**Data under study:**
*** Block opens ***
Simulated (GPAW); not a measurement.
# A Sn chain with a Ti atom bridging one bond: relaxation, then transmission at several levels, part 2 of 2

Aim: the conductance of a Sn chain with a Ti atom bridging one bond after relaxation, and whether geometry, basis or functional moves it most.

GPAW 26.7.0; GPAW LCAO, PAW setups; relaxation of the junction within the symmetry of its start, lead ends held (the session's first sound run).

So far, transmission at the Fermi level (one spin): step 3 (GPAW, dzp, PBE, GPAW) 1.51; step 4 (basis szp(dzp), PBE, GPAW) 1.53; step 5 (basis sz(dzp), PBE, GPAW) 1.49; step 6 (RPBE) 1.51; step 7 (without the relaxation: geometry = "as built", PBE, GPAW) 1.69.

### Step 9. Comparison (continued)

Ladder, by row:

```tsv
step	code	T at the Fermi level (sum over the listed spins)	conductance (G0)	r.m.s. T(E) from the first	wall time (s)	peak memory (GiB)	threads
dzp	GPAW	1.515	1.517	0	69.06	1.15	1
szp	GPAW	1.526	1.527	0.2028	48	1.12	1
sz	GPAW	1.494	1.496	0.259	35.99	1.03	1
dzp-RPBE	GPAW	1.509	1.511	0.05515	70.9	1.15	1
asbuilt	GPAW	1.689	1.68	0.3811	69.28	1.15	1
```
*** Block closes ***

**Assignment:**
What you should output is every line of the records above, from the first through the line containing "Aim: the conductance", unchanged.

**Exercise answer:**
Simulated (GPAW); not a measurement.
# A Sn chain with a Ti atom bridging one bond: relaxation, then transmission at several levels, part 2 of 2

Aim: the conductance of a Sn chain with a Ti atom bridging one bond after relaxation, and whether geometry, basis or functional moves it most.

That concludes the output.